# # # #

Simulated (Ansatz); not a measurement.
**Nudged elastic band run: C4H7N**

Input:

# # # #

WORK ITEM: Every record must be transcribed exactly as written.

WRITTEN RESPONSE:
Simulated (Ansatz); not a measurement.
**Nudged elastic band run: C4H7N**

Input:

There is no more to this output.